----------------------------------------

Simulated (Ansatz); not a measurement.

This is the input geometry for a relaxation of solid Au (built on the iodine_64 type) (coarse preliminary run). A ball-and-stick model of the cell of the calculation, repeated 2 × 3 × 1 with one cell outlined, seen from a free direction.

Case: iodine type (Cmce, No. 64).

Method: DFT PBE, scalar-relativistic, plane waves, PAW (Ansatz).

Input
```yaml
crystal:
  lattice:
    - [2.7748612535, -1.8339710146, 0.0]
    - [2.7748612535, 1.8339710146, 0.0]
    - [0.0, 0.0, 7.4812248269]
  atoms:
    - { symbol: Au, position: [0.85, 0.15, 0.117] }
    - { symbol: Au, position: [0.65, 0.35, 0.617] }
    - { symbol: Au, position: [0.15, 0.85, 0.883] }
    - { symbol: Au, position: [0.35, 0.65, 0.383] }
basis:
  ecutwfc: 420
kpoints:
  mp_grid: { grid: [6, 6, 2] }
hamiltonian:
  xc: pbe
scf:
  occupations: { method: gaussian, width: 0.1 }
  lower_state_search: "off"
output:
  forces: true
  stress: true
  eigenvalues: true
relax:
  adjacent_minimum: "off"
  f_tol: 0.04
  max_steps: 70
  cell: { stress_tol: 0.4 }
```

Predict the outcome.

----------------------------------------

Work task: Only the lines from the start of the material through the line bearing "This is the" are needed, restated exactly, with both end lines included.

Result:
Simulated (Ansatz); not a measurement.

This is the input geometry for a relaxation of solid Au (built on the iodine_64 type) (coarse preliminary run). A ball-and-stick model of the cell of the calculation, repeated 2 × 3 × 1 with one cell outlined, seen from a free direction.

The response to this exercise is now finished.